WORK REQUEST
Beginning with the first line, please return the entries exactly through the line that contains "Where does the relaxation end?", and leave out all later lines.

----- GIVEN DATA -----
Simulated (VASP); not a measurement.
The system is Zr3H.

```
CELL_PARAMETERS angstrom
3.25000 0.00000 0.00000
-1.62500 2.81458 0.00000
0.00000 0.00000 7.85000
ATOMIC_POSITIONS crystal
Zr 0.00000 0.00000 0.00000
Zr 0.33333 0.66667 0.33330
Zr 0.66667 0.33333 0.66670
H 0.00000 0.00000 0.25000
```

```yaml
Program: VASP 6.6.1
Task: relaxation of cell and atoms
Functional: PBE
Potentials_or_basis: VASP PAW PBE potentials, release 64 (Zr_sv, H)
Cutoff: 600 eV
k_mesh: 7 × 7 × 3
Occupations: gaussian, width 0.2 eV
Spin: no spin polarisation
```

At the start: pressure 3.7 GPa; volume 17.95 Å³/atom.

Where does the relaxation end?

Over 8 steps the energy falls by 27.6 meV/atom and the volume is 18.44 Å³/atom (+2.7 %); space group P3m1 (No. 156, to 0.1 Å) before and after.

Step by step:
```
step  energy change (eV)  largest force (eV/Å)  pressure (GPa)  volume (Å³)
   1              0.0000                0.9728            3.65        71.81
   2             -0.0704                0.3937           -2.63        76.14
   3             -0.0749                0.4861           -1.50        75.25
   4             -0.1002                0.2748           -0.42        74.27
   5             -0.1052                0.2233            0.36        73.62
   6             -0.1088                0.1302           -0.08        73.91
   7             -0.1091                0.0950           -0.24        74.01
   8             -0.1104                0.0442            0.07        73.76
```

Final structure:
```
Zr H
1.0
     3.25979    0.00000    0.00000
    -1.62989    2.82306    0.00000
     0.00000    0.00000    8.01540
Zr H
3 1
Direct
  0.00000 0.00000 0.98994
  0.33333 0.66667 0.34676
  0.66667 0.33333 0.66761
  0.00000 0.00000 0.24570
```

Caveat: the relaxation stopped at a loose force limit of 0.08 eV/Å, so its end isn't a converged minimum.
-----

RESPONSE
Simulated (VASP); not a measurement.
The system is Zr3H.

```
CELL_PARAMETERS angstrom
3.25000 0.00000 0.00000
-1.62500 2.81458 0.00000
0.00000 0.00000 7.85000
ATOMIC_POSITIONS crystal
Zr 0.00000 0.00000 0.00000
Zr 0.33333 0.66667 0.33330
Zr 0.66667 0.33333 0.66670
H 0.00000 0.00000 0.25000
```

```yaml
Program: VASP 6.6.1
Task: relaxation of cell and atoms
Functional: PBE
Potentials_or_basis: VASP PAW PBE potentials, release 64 (Zr_sv, H)
Cutoff: 600 eV
k_mesh: 7 × 7 × 3
Occupations: gaussian, width 0.2 eV
Spin: no spin polarisation
```

At the start: pressure 3.7 GPa; volume 17.95 Å³/atom.

Where does the relaxation end?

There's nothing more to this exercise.